Reproduce all records word for word.

───── MATERIAL SUPPLIED
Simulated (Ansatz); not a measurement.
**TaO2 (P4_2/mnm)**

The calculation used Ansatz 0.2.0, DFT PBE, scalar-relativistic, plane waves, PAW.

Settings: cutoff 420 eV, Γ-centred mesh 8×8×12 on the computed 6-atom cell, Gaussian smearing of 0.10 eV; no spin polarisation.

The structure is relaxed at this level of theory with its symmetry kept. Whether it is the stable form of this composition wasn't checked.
──────────

(SOLUTION):
Simulated (Ansatz); not a measurement.
**TaO2 (P4_2/mnm)**

The calculation used Ansatz 0.2.0, DFT PBE, scalar-relativistic, plane waves, PAW.

Settings: cutoff 420 eV, Γ-centred mesh 8×8×12 on the computed 6-atom cell, Gaussian smearing of 0.10 eV; no spin polarisation.

The structure is relaxed at this level of theory with its symmetry kept. Whether it is the stable form of this composition wasn't checked.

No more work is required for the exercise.